EXTRACTED RECORDS>
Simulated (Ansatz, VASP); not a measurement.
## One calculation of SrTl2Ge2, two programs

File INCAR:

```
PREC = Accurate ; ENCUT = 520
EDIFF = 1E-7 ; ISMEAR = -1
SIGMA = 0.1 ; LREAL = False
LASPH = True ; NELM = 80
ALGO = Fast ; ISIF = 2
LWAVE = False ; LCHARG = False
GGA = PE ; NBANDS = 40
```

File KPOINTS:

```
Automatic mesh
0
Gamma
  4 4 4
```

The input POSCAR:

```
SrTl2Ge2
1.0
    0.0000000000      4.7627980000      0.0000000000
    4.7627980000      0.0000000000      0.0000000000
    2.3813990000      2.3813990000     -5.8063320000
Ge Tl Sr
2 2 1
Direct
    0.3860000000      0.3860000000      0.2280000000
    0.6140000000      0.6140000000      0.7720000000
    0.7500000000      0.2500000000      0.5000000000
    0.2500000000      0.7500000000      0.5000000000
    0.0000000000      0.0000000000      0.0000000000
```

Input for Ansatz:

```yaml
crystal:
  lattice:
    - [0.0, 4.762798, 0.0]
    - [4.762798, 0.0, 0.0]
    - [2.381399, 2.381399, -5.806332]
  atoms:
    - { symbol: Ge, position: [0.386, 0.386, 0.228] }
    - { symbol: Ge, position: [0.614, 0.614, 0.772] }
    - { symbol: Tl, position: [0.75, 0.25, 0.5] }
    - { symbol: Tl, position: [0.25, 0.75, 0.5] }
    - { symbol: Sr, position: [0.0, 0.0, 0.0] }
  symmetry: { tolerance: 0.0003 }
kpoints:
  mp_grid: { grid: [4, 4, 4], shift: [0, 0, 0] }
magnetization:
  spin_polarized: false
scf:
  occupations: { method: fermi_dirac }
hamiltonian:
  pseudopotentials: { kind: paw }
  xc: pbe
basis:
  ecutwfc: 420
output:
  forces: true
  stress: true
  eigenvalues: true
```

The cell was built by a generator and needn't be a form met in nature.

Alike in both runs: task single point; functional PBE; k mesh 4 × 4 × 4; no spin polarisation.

REQUIREMENT> In the data above, find the line with "## One calculation of SrTl2Ge2, two programs" and the line with "The cell was". Retype both, plus every line between them, exactly.

ANSWER AREA>
## One calculation of SrTl2Ge2, two programs

File INCAR:

```
PREC = Accurate ; ENCUT = 520
EDIFF = 1E-7 ; ISMEAR = -1
SIGMA = 0.1 ; LREAL = False
LASPH = True ; NELM = 80
ALGO = Fast ; ISIF = 2
LWAVE = False ; LCHARG = False
GGA = PE ; NBANDS = 40
```

File KPOINTS:

```
Automatic mesh
0
Gamma
  4 4 4
```

The input POSCAR:

```
SrTl2Ge2
1.0
    0.0000000000      4.7627980000      0.0000000000
    4.7627980000      0.0000000000      0.0000000000
    2.3813990000      2.3813990000     -5.8063320000
Ge Tl Sr
2 2 1
Direct
    0.3860000000      0.3860000000      0.2280000000
    0.6140000000      0.6140000000      0.7720000000
    0.7500000000      0.2500000000      0.5000000000
    0.2500000000      0.7500000000      0.5000000000
    0.0000000000      0.0000000000      0.0000000000
```

Input for Ansatz:

```yaml
crystal:
  lattice:
    - [0.0, 4.762798, 0.0]
    - [4.762798, 0.0, 0.0]
    - [2.381399, 2.381399, -5.806332]
  atoms:
    - { symbol: Ge, position: [0.386, 0.386, 0.228] }
    - { symbol: Ge, position: [0.614, 0.614, 0.772] }
    - { symbol: Tl, position: [0.75, 0.25, 0.5] }
    - { symbol: Tl, position: [0.25, 0.75, 0.5] }
    - { symbol: Sr, position: [0.0, 0.0, 0.0] }
  symmetry: { tolerance: 0.0003 }
kpoints:
  mp_grid: { grid: [4, 4, 4], shift: [0, 0, 0] }
magnetization:
  spin_polarized: false
scf:
  occupations: { method: fermi_dirac }
hamiltonian:
  pseudopotentials: { kind: paw }
  xc: pbe
basis:
  ecutwfc: 420
output:
  forces: true
  stress: true
  eigenvalues: true
```

The cell was built by a generator and needn't be a form met in nature.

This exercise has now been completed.